■ **SUPPLIED RECORDS**
Start of Block
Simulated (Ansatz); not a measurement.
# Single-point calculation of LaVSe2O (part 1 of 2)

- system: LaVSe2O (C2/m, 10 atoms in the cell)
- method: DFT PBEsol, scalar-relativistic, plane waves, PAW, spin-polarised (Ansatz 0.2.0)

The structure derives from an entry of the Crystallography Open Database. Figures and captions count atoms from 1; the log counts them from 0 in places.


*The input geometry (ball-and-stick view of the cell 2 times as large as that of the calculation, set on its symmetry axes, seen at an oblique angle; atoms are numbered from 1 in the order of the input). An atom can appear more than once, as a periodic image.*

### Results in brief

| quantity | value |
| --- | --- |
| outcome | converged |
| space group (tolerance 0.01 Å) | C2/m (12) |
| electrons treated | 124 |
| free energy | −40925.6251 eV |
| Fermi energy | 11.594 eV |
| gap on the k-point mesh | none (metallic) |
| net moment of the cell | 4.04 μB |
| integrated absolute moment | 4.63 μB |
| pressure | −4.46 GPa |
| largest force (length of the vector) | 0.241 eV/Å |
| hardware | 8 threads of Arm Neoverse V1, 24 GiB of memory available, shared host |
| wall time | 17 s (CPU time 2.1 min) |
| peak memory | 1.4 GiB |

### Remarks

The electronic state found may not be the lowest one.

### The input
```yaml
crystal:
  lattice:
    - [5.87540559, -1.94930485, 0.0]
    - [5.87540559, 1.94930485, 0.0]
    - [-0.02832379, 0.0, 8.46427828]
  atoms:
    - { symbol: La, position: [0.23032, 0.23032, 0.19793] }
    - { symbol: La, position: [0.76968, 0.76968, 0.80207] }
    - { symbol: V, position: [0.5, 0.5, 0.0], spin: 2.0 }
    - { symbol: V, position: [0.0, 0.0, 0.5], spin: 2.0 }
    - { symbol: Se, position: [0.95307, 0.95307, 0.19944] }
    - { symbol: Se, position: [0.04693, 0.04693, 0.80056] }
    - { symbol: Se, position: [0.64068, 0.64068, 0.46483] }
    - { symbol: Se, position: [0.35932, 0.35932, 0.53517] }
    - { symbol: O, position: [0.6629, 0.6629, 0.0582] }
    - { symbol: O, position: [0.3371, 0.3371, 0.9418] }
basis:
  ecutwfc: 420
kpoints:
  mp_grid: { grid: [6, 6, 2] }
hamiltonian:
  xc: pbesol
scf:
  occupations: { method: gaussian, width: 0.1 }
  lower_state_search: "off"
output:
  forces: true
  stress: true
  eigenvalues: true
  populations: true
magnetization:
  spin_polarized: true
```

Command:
End of Block

■ **WORK ORDER**
Would you copy, word for word, only the lines from the start of the listing to the one that contains "treated | 124 |", both included?

■ **WRITTEN ANSWER**
Simulated (Ansatz); not a measurement.
# Single-point calculation of LaVSe2O (part 1 of 2)

- system: LaVSe2O (C2/m, 10 atoms in the cell)
- method: DFT PBEsol, scalar-relativistic, plane waves, PAW, spin-polarised (Ansatz 0.2.0)

The structure derives from an entry of the Crystallography Open Database. Figures and captions count atoms from 1; the log counts them from 0 in places.


*The input geometry (ball-and-stick view of the cell 2 times as large as that of the calculation, set on its symmetry axes, seen at an oblique angle; atoms are numbered from 1 in the order of the input). An atom can appear more than once, as a periodic image.*

### Results in brief

| quantity | value |
| --- | --- |
| outcome | converged |
| space group (tolerance 0.01 Å) | C2/m (12) |
| electrons treated | 124 |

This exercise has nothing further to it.